### ASSIGNMENT
With the records below as your source, retype each line exactly from the top down to the line that contains "## 6. Random moves and strain, cell strained", and include that line.

### DATA EXCERPTS
·····
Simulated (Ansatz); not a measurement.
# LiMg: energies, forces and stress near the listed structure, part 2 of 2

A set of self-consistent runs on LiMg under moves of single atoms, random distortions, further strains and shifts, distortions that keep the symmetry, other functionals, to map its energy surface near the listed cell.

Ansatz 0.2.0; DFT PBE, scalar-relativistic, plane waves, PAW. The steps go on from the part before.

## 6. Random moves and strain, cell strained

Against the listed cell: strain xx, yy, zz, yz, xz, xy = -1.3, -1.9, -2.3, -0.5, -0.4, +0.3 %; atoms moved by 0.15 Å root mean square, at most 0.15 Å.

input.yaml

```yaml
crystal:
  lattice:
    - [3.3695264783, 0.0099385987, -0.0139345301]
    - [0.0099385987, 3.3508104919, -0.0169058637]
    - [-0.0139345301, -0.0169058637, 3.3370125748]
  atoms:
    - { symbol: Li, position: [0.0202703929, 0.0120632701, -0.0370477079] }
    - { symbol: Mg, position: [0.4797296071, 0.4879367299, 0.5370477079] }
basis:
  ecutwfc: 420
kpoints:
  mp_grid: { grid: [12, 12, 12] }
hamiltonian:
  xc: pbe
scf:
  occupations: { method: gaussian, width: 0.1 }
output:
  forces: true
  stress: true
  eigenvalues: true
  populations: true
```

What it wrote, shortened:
·····

### ANSWER BOX
Simulated (Ansatz); not a measurement.
# LiMg: energies, forces and stress near the listed structure, part 2 of 2

A set of self-consistent runs on LiMg under moves of single atoms, random distortions, further strains and shifts, distortions that keep the symmetry, other functionals, to map its energy surface near the listed cell.

Ansatz 0.2.0; DFT PBE, scalar-relativistic, plane waves, PAW. The steps go on from the part before.

## 6. Random moves and strain, cell strained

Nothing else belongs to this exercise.